--- START ---

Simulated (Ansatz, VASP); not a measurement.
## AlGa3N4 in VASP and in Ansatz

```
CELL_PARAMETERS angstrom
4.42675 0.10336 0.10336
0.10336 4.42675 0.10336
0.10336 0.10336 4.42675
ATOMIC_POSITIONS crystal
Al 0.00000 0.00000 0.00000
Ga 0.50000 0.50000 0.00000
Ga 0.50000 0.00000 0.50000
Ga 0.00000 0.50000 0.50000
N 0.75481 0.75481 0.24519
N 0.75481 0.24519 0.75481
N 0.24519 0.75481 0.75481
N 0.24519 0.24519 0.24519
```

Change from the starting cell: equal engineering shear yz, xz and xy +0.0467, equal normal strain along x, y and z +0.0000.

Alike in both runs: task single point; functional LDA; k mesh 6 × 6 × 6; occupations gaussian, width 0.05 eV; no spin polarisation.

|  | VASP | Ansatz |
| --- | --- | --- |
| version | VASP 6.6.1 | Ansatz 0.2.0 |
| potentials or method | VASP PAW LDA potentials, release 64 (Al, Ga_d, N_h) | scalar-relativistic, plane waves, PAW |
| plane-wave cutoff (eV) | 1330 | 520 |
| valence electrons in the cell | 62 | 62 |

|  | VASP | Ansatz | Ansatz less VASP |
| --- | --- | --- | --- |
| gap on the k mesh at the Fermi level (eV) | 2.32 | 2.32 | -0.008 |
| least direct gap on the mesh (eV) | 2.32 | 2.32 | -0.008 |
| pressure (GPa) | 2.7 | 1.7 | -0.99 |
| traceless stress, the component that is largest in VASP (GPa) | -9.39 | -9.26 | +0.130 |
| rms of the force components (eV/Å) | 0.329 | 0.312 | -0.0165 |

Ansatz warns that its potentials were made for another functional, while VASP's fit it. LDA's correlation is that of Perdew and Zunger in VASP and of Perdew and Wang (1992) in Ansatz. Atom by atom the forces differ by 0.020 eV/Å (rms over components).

--- END ---

» **Exercise**: Looking at the data above, write out exactly the lines that start at the one containing "Alike in both" and end at the one containing "0.312 | -0.0165 |"; include both and nothing beyond.

» **Exercise output**:
Alike in both runs: task single point; functional LDA; k mesh 6 × 6 × 6; occupations gaussian, width 0.05 eV; no spin polarisation.

|  | VASP | Ansatz |
| --- | --- | --- |
| version | VASP 6.6.1 | Ansatz 0.2.0 |
| potentials or method | VASP PAW LDA potentials, release 64 (Al, Ga_d, N_h) | scalar-relativistic, plane waves, PAW |
| plane-wave cutoff (eV) | 1330 | 520 |
| valence electrons in the cell | 62 | 62 |

|  | VASP | Ansatz | Ansatz less VASP |
| --- | --- | --- | --- |
| gap on the k mesh at the Fermi level (eV) | 2.32 | 2.32 | -0.008 |
| least direct gap on the mesh (eV) | 2.32 | 2.32 | -0.008 |
| pressure (GPa) | 2.7 | 1.7 | -0.99 |
| traceless stress, the component that is largest in VASP (GPa) | -9.39 | -9.26 | +0.130 |
| rms of the force components (eV/Å) | 0.329 | 0.312 | -0.0165 |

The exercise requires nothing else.